REQUIRED ACTION:
As the lines appear below, please set them down exactly, starting at the first and finishing with the one containing "Write the output".

——————

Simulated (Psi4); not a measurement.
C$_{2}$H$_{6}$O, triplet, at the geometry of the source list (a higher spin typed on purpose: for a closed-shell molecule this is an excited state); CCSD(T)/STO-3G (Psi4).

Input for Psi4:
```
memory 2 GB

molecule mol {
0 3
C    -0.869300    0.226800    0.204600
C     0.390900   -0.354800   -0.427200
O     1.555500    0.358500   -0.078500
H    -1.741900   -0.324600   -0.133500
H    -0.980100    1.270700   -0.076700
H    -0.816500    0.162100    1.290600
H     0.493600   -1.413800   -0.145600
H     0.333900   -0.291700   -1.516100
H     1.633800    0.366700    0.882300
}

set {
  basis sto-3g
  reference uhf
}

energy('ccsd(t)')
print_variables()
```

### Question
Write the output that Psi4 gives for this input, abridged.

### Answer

——————

RESULT:
Simulated (Psi4); not a measurement.
C$_{2}$H$_{6}$O, triplet, at the geometry of the source list (a higher spin typed on purpose: for a closed-shell molecule this is an excited state); CCSD(T)/STO-3G (Psi4).

Input for Psi4:
```
memory 2 GB

molecule mol {
0 3
C    -0.869300    0.226800    0.204600
C     0.390900   -0.354800   -0.427200
O     1.555500    0.358500   -0.078500
H    -1.741900   -0.324600   -0.133500
H    -0.980100    1.270700   -0.076700
H    -0.816500    0.162100    1.290600
H     0.493600   -1.413800   -0.145600
H     0.333900   -0.291700   -1.516100
H     1.633800    0.366700    0.882300
}

set {
  basis sto-3g
  reference uhf
}

energy('ccsd(t)')
print_variables()
```

### Question
Write the output that Psi4 gives for this input, abridged.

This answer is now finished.